** Material shown follows **

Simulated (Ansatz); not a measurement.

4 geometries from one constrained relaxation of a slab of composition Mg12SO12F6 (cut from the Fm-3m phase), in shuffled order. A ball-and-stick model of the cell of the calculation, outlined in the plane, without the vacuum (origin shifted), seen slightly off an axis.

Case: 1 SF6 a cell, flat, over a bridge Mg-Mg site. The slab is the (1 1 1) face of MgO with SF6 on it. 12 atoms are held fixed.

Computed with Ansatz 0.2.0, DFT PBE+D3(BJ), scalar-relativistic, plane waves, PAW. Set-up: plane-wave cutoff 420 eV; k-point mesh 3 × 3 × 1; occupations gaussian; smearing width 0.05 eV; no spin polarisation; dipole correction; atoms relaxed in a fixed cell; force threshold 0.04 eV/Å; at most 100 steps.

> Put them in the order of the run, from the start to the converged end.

** End of Material shown **

— Work item —
The line above containing "4 geometries from", the line containing "Computed with Ansatz", and every line between them are to be transcribed exactly; no other line is wanted.

— Task result —
4 geometries from one constrained relaxation of a slab of composition Mg12SO12F6 (cut from the Fm-3m phase), in shuffled order. A ball-and-stick model of the cell of the calculation, outlined in the plane, without the vacuum (origin shifted), seen slightly off an axis.

Case: 1 SF6 a cell, flat, over a bridge Mg-Mg site. The slab is the (1 1 1) face of MgO with SF6 on it. 12 atoms are held fixed.

Computed with Ansatz 0.2.0, DFT PBE+D3(BJ), scalar-relativistic, plane waves, PAW. Set-up: plane-wave cutoff 420 eV; k-point mesh 3 × 3 × 1; occupations gaussian; smearing width 0.05 eV; no spin polarisation; dipole correction; atoms relaxed in a fixed cell; force threshold 0.04 eV/Å; at most 100 steps.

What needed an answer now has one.